§ **Brief**:
Print each entry word for word.

§ **Entries shown**:
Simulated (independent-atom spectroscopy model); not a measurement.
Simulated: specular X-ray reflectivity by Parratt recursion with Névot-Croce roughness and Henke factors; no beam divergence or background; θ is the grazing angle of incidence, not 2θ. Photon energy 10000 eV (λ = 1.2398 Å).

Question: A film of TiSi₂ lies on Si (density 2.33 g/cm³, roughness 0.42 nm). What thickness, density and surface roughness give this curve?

§ **Exercise result**:
Simulated (independent-atom spectroscopy model); not a measurement.
Simulated: specular X-ray reflectivity by Parratt recursion with Névot-Croce roughness and Henke factors; no beam divergence or background; θ is the grazing angle of incidence, not 2θ. Photon energy 10000 eV (λ = 1.2398 Å).

Question: A film of TiSi₂ lies on Si (density 2.33 g/cm³, roughness 0.42 nm). What thickness, density and surface roughness give this curve?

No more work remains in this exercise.